- Requirement -
Retype all the data word for word.

- Material shown -
==================================================

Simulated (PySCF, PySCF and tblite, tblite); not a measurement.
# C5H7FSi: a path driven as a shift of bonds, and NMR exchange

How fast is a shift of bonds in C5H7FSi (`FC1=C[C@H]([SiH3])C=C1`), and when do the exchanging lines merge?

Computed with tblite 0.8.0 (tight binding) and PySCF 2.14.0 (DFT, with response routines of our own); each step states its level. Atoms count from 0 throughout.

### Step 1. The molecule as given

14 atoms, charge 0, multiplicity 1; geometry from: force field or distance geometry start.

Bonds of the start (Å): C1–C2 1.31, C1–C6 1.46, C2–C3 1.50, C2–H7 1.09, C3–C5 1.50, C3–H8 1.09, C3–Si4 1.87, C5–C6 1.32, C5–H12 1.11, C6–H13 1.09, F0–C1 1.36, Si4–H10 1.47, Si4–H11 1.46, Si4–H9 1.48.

==================================================

- Exercise output -
Simulated (PySCF, PySCF and tblite, tblite); not a measurement.
# C5H7FSi: a path driven as a shift of bonds, and NMR exchange

How fast is a shift of bonds in C5H7FSi (`FC1=C[C@H]([SiH3])C=C1`), and when do the exchanging lines merge?

Computed with tblite 0.8.0 (tight binding) and PySCF 2.14.0 (DFT, with response routines of our own); each step states its level. Atoms count from 0 throughout.

### Step 1. The molecule as given

14 atoms, charge 0, multiplicity 1; geometry from: force field or distance geometry start.

Bonds of the start (Å): C1–C2 1.31, C1–C6 1.46, C2–C3 1.50, C2–H7 1.09, C3–C5 1.50, C3–H8 1.09, C3–Si4 1.87, C5–C6 1.32, C5–H12 1.11, C6–H13 1.09, F0–C1 1.36, Si4–H10 1.47, Si4–H11 1.46, Si4–H9 1.48.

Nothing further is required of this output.